—————
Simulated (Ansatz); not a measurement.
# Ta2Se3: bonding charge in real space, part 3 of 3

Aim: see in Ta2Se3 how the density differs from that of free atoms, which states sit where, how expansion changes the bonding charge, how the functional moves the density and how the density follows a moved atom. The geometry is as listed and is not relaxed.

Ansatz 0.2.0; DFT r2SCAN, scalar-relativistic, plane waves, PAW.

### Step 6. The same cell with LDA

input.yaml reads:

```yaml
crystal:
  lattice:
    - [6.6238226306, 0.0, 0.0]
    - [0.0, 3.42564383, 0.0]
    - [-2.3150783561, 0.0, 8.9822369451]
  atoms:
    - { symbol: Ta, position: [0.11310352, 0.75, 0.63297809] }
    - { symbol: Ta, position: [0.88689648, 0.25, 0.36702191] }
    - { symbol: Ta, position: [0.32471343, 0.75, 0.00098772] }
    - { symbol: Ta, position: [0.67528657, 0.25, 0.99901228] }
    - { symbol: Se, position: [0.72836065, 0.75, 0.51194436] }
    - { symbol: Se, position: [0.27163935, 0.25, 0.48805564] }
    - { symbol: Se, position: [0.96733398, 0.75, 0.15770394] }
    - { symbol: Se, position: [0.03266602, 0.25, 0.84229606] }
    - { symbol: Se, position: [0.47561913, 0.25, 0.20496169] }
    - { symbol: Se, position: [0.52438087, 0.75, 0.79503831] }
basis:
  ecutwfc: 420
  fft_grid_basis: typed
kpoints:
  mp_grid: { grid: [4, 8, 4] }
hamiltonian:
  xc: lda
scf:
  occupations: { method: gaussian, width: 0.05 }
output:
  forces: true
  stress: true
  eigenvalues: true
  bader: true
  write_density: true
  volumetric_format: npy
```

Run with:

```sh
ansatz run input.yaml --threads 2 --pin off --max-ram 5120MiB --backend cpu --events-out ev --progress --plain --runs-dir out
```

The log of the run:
—————

Of the lines above, extract only those from the line with "# Ta2Se3: bonding" to the line with "### Step 6. The same cell with LDA", both included, exactly as written.

*Response*
# Ta2Se3: bonding charge in real space, part 3 of 3

Aim: see in Ta2Se3 how the density differs from that of free atoms, which states sit where, how expansion changes the bonding charge, how the functional moves the density and how the density follows a moved atom. The geometry is as listed and is not relaxed.

Ansatz 0.2.0; DFT r2SCAN, scalar-relativistic, plane waves, PAW.

### Step 6. The same cell with LDA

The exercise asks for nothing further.